= WORK REQUEST =
Beginning with the first line below, please repeat the material exactly, ending with the line that includes "Band offset of".

*** Block opens ***

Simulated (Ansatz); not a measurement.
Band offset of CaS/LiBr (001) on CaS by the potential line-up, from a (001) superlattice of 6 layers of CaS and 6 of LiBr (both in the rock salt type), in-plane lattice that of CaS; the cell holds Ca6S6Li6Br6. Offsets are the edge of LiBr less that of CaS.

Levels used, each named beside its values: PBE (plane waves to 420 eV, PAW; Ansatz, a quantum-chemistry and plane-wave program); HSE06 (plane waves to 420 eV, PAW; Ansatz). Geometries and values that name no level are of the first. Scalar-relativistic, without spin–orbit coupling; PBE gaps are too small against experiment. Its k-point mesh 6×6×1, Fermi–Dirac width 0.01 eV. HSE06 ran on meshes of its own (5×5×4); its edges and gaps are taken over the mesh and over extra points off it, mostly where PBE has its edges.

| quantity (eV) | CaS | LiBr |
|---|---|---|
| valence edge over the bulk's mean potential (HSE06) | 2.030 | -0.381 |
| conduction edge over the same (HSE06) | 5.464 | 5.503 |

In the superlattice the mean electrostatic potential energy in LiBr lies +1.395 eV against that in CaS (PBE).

*** Block closes ***

= RESPONSE BOX =
Simulated (Ansatz); not a measurement.
Band offset of CaS/LiBr (001) on CaS by the potential line-up, from a (001) superlattice of 6 layers of CaS and 6 of LiBr (both in the rock salt type), in-plane lattice that of CaS; the cell holds Ca6S6Li6Br6. Offsets are the edge of LiBr less that of CaS.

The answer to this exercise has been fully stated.